____ Data records
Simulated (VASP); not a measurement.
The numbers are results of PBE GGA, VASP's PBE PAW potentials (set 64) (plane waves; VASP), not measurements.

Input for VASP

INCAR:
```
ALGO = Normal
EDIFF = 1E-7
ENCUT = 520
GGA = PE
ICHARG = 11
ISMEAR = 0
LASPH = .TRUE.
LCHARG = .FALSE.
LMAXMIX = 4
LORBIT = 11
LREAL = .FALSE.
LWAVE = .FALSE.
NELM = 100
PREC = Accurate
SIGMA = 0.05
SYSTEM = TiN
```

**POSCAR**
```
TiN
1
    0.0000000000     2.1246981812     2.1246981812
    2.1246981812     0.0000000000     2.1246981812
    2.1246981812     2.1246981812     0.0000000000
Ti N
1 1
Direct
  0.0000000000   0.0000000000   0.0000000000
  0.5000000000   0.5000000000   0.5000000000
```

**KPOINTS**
________

The records need to be set down again without a single difference.

| Response box |
Simulated (VASP); not a measurement.
The numbers are results of PBE GGA, VASP's PBE PAW potentials (set 64) (plane waves; VASP), not measurements.

Input for VASP

INCAR:
```
ALGO = Normal
EDIFF = 1E-7
ENCUT = 520
GGA = PE
ICHARG = 11
ISMEAR = 0
LASPH = .TRUE.
LCHARG = .FALSE.
LMAXMIX = 4
LORBIT = 11
LREAL = .FALSE.
LWAVE = .FALSE.
NELM = 100
PREC = Accurate
SIGMA = 0.05
SYSTEM = TiN
```

**POSCAR**
```
TiN
1
    0.0000000000     2.1246981812     2.1246981812
    2.1246981812     0.0000000000     2.1246981812
    2.1246981812     2.1246981812     0.0000000000
Ti N
1 1
Direct
  0.0000000000   0.0000000000   0.0000000000
  0.5000000000   0.5000000000   0.5000000000
```

**KPOINTS**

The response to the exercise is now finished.